Brief:
All of the entries are to be restated word for word.

Source information:
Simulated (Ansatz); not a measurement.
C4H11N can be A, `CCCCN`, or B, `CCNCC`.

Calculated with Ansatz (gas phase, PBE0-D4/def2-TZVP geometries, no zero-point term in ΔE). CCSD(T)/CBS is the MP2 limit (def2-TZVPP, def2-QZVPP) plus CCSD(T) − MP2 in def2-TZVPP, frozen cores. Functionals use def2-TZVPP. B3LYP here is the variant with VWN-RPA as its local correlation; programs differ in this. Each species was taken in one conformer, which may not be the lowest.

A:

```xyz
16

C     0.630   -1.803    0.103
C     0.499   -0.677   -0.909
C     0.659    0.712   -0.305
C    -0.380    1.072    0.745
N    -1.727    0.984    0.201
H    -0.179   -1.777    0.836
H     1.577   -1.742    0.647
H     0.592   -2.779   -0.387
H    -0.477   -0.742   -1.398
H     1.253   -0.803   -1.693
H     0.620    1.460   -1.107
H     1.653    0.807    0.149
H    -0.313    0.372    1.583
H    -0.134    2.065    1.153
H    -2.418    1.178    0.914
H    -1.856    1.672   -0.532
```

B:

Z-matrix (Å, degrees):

Answer section:
Simulated (Ansatz); not a measurement.
C4H11N can be A, `CCCCN`, or B, `CCNCC`.

Calculated with Ansatz (gas phase, PBE0-D4/def2-TZVP geometries, no zero-point term in ΔE). CCSD(T)/CBS is the MP2 limit (def2-TZVPP, def2-QZVPP) plus CCSD(T) − MP2 in def2-TZVPP, frozen cores. Functionals use def2-TZVPP. B3LYP here is the variant with VWN-RPA as its local correlation; programs differ in this. Each species was taken in one conformer, which may not be the lowest.

A:

```xyz
16

C     0.630   -1.803    0.103
C     0.499   -0.677   -0.909
C     0.659    0.712   -0.305
C    -0.380    1.072    0.745
N    -1.727    0.984    0.201
H    -0.179   -1.777    0.836
H     1.577   -1.742    0.647
H     0.592   -2.779   -0.387
H    -0.477   -0.742   -1.398
H     1.253   -0.803   -1.693
H     0.620    1.460   -1.107
H     1.653    0.807    0.149
H    -0.313    0.372    1.583
H    -0.134    2.065    1.153
H    -2.418    1.178    0.914
H    -1.856    1.672   -0.532
```

B:

Z-matrix (Å, degrees):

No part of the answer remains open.